Start with the first line of the records below. Output each line exactly, ending with the one that contains "Its results: pressure".

Given information:
::::

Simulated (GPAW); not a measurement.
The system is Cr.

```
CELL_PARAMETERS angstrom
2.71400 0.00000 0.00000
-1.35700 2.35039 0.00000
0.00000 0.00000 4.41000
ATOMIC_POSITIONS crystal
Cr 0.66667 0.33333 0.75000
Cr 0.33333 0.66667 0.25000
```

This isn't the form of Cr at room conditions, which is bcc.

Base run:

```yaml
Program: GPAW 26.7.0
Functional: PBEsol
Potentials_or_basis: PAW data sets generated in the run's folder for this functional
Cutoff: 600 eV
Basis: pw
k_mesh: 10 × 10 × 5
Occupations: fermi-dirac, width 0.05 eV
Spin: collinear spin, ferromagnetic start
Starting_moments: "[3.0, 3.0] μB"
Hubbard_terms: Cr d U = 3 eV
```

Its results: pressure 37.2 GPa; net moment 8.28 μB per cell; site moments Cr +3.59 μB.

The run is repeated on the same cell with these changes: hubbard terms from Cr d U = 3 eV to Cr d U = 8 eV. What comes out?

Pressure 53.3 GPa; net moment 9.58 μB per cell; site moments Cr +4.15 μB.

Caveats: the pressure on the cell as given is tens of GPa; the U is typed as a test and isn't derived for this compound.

::::

Response:
Simulated (GPAW); not a measurement.
The system is Cr.

```
CELL_PARAMETERS angstrom
2.71400 0.00000 0.00000
-1.35700 2.35039 0.00000
0.00000 0.00000 4.41000
ATOMIC_POSITIONS crystal
Cr 0.66667 0.33333 0.75000
Cr 0.33333 0.66667 0.25000
```

This isn't the form of Cr at room conditions, which is bcc.

Base run:

```yaml
Program: GPAW 26.7.0
Functional: PBEsol
Potentials_or_basis: PAW data sets generated in the run's folder for this functional
Cutoff: 600 eV
Basis: pw
k_mesh: 10 × 10 × 5
Occupations: fermi-dirac, width 0.05 eV
Spin: collinear spin, ferromagnetic start
Starting_moments: "[3.0, 3.0] μB"
Hubbard_terms: Cr d U = 3 eV
```

Its results: pressure 37.2 GPa; net moment 8.28 μB per cell; site moments Cr +3.59 μB.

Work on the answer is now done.